*Exercise*. Take every line of the material and reproduce it exactly.

------------------------------------------------------------------------
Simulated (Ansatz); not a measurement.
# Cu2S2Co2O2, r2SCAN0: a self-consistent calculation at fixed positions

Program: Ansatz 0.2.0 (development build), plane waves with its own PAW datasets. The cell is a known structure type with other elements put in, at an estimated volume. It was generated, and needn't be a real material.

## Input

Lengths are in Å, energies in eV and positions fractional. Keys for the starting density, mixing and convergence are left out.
------------------------------------------------------------------------

*Task answer*.
Simulated (Ansatz); not a measurement.
# Cu2S2Co2O2, r2SCAN0: a self-consistent calculation at fixed positions

Program: Ansatz 0.2.0 (development build), plane waves with its own PAW datasets. The cell is a known structure type with other elements put in, at an estimated volume. It was generated, and needn't be a real material.

## Input

Lengths are in Å, energies in eV and positions fractional. Keys for the starting density, mixing and convergence are left out.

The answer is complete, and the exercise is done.